———

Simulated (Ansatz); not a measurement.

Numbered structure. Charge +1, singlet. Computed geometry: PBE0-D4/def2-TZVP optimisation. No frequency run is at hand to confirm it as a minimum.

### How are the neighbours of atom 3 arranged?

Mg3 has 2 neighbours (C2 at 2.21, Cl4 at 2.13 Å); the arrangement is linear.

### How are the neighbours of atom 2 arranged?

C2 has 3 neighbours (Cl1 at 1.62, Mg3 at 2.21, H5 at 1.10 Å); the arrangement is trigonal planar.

———

**Work request**.
Please print the listing exactly, keeping each line as it is.

**Problem solution**.
Simulated (Ansatz); not a measurement.

Numbered structure. Charge +1, singlet. Computed geometry: PBE0-D4/def2-TZVP optimisation. No frequency run is at hand to confirm it as a minimum.

### How are the neighbours of atom 3 arranged?

Mg3 has 2 neighbours (C2 at 2.21, Cl4 at 2.13 Å); the arrangement is linear.

### How are the neighbours of atom 2 arranged?

C2 has 3 neighbours (Cl1 at 1.62, Mg3 at 2.21, H5 at 1.10 Å); the arrangement is trigonal planar.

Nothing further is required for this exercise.